**Provided records**
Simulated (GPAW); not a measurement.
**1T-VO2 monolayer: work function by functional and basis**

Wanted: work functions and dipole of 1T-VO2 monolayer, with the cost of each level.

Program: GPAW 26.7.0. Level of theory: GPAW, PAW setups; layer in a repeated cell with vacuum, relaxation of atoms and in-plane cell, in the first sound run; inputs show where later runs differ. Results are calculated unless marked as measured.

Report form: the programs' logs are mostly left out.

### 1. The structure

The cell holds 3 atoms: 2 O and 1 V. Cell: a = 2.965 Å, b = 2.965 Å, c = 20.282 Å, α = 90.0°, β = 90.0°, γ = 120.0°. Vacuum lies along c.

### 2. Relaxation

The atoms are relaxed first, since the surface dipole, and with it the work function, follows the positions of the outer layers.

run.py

**Work task**
Using the material above, transcribe exactly the lines from the line with "The cell holds" to the line with "The atoms are"; both count, and nothing else goes in.

**Solution**
The cell holds 3 atoms: 2 O and 1 V. Cell: a = 2.965 Å, b = 2.965 Å, c = 20.282 Å, α = 90.0°, β = 90.0°, γ = 120.0°. Vacuum lies along c.

### 2. Relaxation

The atoms are relaxed first, since the surface dipole, and with it the work function, follows the positions of the outer layers.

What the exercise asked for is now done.